## Extracted records:
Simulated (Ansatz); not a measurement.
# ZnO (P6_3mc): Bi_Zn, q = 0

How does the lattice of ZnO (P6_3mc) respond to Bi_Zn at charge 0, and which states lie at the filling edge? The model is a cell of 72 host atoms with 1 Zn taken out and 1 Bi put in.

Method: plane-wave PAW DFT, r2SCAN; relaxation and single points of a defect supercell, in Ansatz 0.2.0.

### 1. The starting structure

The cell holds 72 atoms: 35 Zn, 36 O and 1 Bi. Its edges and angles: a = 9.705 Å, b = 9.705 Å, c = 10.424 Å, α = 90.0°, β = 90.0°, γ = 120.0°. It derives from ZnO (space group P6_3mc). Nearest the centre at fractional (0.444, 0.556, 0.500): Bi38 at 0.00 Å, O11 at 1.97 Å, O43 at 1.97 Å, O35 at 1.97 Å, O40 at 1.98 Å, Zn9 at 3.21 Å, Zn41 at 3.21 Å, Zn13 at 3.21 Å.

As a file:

## Task item:
Copy nothing beyond the line containing "### 1. The starting structure". Transcribe exactly from the first line of the entries down to that line, inclusive.

## Exercise response:
Simulated (Ansatz); not a measurement.
# ZnO (P6_3mc): Bi_Zn, q = 0

How does the lattice of ZnO (P6_3mc) respond to Bi_Zn at charge 0, and which states lie at the filling edge? The model is a cell of 72 host atoms with 1 Zn taken out and 1 Bi put in.

Method: plane-wave PAW DFT, r2SCAN; relaxation and single points of a defect supercell, in Ansatz 0.2.0.

### 1. The starting structure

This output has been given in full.